◆ **Exercise**
Copy every record below exactly as it stands.

◆ **Extracted information**
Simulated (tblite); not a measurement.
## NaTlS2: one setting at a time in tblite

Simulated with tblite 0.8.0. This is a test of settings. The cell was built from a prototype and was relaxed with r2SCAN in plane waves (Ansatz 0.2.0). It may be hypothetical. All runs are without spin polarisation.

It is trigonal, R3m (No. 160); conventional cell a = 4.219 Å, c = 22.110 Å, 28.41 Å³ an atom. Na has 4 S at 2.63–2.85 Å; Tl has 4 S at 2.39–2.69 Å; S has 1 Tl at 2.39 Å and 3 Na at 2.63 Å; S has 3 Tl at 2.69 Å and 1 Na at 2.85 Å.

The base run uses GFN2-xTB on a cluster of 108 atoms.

◆ **Exercise response**
Simulated (tblite); not a measurement.
## NaTlS2: one setting at a time in tblite

Simulated with tblite 0.8.0. This is a test of settings. The cell was built from a prototype and was relaxed with r2SCAN in plane waves (Ansatz 0.2.0). It may be hypothetical. All runs are without spin polarisation.

It is trigonal, R3m (No. 160); conventional cell a = 4.219 Å, c = 22.110 Å, 28.41 Å³ an atom. Na has 4 S at 2.63–2.85 Å; Tl has 4 S at 2.39–2.69 Å; S has 1 Tl at 2.39 Å and 3 Na at 2.63 Å; S has 3 Tl at 2.69 Å and 1 Na at 2.85 Å.

The base run uses GFN2-xTB on a cluster of 108 atoms.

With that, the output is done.